(SUPPLIED INFORMATION):
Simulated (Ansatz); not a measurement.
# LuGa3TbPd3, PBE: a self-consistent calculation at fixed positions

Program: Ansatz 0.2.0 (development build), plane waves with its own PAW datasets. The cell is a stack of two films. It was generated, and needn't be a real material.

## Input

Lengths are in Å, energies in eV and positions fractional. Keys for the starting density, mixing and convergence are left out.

(WORK REQUEST):
Please return all of the entries shown above, exactly as they stand.

(RESULT):
Simulated (Ansatz); not a measurement.
# LuGa3TbPd3, PBE: a self-consistent calculation at fixed positions

Program: Ansatz 0.2.0 (development build), plane waves with its own PAW datasets. The cell is a stack of two films. It was generated, and needn't be a real material.

## Input

Lengths are in Å, energies in eV and positions fractional. Keys for the starting density, mixing and convergence are left out.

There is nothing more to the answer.